**Work instruction:** From the line below that contains "## hypothetical Cs2CoO2: which" to the line that contains "It takes space", repeat every line exactly, both ends included, and nothing else.

___ Given information

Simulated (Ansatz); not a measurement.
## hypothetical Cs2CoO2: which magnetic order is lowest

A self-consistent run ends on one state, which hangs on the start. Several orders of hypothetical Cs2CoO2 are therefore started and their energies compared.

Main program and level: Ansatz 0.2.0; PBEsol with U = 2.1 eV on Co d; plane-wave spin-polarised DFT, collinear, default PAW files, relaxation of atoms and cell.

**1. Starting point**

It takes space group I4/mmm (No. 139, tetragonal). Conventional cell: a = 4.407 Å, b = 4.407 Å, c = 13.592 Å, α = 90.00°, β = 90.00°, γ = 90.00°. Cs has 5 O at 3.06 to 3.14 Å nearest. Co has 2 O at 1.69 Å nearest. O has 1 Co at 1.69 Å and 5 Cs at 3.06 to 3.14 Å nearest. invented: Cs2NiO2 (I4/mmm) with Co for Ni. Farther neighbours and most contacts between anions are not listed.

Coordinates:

______

**Reply:**
## hypothetical Cs2CoO2: which magnetic order is lowest

A self-consistent run ends on one state, which hangs on the start. Several orders of hypothetical Cs2CoO2 are therefore started and their energies compared.

Main program and level: Ansatz 0.2.0; PBEsol with U = 2.1 eV on Co d; plane-wave spin-polarised DFT, collinear, default PAW files, relaxation of atoms and cell.

**1. Starting point**

It takes space group I4/mmm (No. 139, tetragonal). Conventional cell: a = 4.407 Å, b = 4.407 Å, c = 13.592 Å, α = 90.00°, β = 90.00°, γ = 90.00°. Cs has 5 O at 3.06 to 3.14 Å nearest. Co has 2 O at 1.69 Å nearest. O has 1 Co at 1.69 Å and 5 Cs at 3.06 to 3.14 Å nearest. invented: Cs2NiO2 (I4/mmm) with Co for Ni. Farther neighbours and most contacts between anions are not listed.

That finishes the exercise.